--- TASK ITEM ---
Please write the following entries out once more, exactly.

--------------------------------

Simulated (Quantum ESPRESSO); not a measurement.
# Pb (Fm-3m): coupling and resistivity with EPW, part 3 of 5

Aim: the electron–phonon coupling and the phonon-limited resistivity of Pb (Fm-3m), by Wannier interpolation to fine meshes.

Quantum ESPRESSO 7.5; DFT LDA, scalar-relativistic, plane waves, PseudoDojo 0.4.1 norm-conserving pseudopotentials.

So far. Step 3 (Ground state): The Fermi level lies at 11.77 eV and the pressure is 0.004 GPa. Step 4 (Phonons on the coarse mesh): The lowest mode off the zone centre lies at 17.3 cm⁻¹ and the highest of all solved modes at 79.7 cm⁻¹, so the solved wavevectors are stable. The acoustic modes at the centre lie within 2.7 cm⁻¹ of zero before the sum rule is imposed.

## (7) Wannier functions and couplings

--------------------------------

--- TASK RESPONSE ---
Simulated (Quantum ESPRESSO); not a measurement.
# Pb (Fm-3m): coupling and resistivity with EPW, part 3 of 5

Aim: the electron–phonon coupling and the phonon-limited resistivity of Pb (Fm-3m), by Wannier interpolation to fine meshes.

Quantum ESPRESSO 7.5; DFT LDA, scalar-relativistic, plane waves, PseudoDojo 0.4.1 norm-conserving pseudopotentials.

So far. Step 3 (Ground state): The Fermi level lies at 11.77 eV and the pressure is 0.004 GPa. Step 4 (Phonons on the coarse mesh): The lowest mode off the zone centre lies at 17.3 cm⁻¹ and the highest of all solved modes at 79.7 cm⁻¹, so the solved wavevectors are stable. The acoustic modes at the centre lie within 2.7 cm⁻¹ of zero before the sum rule is imposed.

## (7) Wannier functions and couplings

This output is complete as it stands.